▸ **RECORDS SHOWN**:
________________________________________

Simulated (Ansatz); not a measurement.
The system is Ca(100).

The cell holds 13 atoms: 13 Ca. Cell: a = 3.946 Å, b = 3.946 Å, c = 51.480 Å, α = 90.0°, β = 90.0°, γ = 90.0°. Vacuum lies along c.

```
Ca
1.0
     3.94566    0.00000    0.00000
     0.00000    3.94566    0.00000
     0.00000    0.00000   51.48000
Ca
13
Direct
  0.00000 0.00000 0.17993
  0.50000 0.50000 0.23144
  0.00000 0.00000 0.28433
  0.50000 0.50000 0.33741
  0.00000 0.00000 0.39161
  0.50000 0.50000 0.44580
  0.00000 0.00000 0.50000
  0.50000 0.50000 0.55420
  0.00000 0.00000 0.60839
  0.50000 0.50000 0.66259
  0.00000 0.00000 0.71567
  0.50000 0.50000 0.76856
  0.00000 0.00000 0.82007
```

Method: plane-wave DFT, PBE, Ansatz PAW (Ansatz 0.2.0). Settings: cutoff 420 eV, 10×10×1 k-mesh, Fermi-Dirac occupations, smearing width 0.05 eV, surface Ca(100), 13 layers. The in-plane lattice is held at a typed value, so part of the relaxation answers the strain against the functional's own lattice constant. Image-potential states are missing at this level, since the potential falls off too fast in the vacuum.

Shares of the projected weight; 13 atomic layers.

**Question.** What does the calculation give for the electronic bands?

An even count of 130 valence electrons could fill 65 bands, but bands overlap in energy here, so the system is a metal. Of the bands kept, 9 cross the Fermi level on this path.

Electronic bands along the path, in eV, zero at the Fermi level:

________________________________________

▸ **REQUIRED ACTION**:
Beginning with the first line of the listing above, please write out every line exactly until you reach the line that contains "An even count", and include that one too.

▸ **EXERCISE ANSWER**:
Simulated (Ansatz); not a measurement.
The system is Ca(100).

The cell holds 13 atoms: 13 Ca. Cell: a = 3.946 Å, b = 3.946 Å, c = 51.480 Å, α = 90.0°, β = 90.0°, γ = 90.0°. Vacuum lies along c.

```
Ca
1.0
     3.94566    0.00000    0.00000
     0.00000    3.94566    0.00000
     0.00000    0.00000   51.48000
Ca
13
Direct
  0.00000 0.00000 0.17993
  0.50000 0.50000 0.23144
  0.00000 0.00000 0.28433
  0.50000 0.50000 0.33741
  0.00000 0.00000 0.39161
  0.50000 0.50000 0.44580
  0.00000 0.00000 0.50000
  0.50000 0.50000 0.55420
  0.00000 0.00000 0.60839
  0.50000 0.50000 0.66259
  0.00000 0.00000 0.71567
  0.50000 0.50000 0.76856
  0.00000 0.00000 0.82007
```

Method: plane-wave DFT, PBE, Ansatz PAW (Ansatz 0.2.0). Settings: cutoff 420 eV, 10×10×1 k-mesh, Fermi-Dirac occupations, smearing width 0.05 eV, surface Ca(100), 13 layers. The in-plane lattice is held at a typed value, so part of the relaxation answers the strain against the functional's own lattice constant. Image-potential states are missing at this level, since the potential falls off too fast in the vacuum.

Shares of the projected weight; 13 atomic layers.

**Question.** What does the calculation give for the electronic bands?

An even count of 130 valence electrons could fill 65 bands, but bands overlap in energy here, so the system is a metal. Of the bands kept, 9 cross the Fermi level on this path.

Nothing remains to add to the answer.